DATASET EXTRACT →
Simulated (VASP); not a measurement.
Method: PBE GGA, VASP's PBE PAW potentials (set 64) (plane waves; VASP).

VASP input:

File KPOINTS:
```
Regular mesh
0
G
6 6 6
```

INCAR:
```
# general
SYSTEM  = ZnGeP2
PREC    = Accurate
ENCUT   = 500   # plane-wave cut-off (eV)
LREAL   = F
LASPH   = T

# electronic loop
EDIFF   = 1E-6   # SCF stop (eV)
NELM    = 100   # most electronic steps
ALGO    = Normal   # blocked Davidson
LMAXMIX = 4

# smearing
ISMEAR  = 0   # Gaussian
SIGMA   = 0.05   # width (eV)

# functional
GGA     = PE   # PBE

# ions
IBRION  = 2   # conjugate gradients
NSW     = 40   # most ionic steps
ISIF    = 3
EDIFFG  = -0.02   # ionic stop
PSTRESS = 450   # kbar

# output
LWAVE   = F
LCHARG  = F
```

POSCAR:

ACTIVITY →
Each line in the material above should be repeated exactly.

RESULT →
Simulated (VASP); not a measurement.
Method: PBE GGA, VASP's PBE PAW potentials (set 64) (plane waves; VASP).

VASP input:

File KPOINTS:
```
Regular mesh
0
G
6 6 6
```

INCAR:
```
# general
SYSTEM  = ZnGeP2
PREC    = Accurate
ENCUT   = 500   # plane-wave cut-off (eV)
LREAL   = F
LASPH   = T

# electronic loop
EDIFF   = 1E-6   # SCF stop (eV)
NELM    = 100   # most electronic steps
ALGO    = Normal   # blocked Davidson
LMAXMIX = 4

# smearing
ISMEAR  = 0   # Gaussian
SIGMA   = 0.05   # width (eV)

# functional
GGA     = PE   # PBE

# ions
IBRION  = 2   # conjugate gradients
NSW     = 40   # most ionic steps
ISIF    = 3
EDIFFG  = -0.02   # ionic stop
PSTRESS = 450   # kbar

# output
LWAVE   = F
LCHARG  = F
```

POSCAR:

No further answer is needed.